WORK ORDER: Extract, unchanged, each line of the listing below from its first line through the line that contains "the first run**", inclusive, and nothing else.

DATA LISTING:
************

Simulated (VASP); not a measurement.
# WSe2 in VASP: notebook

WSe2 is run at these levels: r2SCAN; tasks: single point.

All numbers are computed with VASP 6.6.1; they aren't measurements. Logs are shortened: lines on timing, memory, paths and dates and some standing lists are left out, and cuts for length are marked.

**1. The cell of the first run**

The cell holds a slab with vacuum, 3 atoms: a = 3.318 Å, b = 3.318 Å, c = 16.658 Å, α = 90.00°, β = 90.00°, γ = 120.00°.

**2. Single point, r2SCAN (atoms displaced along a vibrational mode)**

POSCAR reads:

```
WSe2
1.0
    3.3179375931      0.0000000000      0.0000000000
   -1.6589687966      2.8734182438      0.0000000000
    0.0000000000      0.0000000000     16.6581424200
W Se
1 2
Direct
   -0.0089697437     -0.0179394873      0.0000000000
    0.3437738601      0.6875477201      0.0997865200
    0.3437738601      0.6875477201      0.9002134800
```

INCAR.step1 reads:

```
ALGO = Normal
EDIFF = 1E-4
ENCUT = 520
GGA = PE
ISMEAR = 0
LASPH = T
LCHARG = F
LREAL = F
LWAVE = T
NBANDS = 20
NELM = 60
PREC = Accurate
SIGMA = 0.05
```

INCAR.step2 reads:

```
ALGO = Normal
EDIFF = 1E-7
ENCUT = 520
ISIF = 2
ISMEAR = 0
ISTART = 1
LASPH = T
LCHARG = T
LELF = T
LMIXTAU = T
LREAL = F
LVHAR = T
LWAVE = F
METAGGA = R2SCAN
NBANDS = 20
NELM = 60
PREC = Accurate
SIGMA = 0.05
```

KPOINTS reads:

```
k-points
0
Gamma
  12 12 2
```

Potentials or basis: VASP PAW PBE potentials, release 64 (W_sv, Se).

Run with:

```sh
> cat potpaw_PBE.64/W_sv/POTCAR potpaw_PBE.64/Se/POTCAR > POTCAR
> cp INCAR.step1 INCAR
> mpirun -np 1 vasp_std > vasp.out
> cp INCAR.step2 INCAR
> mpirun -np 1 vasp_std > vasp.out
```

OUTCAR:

************

ANSWER AREA:
Simulated (VASP); not a measurement.
# WSe2 in VASP: notebook

WSe2 is run at these levels: r2SCAN; tasks: single point.

All numbers are computed with VASP 6.6.1; they aren't measurements. Logs are shortened: lines on timing, memory, paths and dates and some standing lists are left out, and cuts for length are marked.

**1. The cell of the first run**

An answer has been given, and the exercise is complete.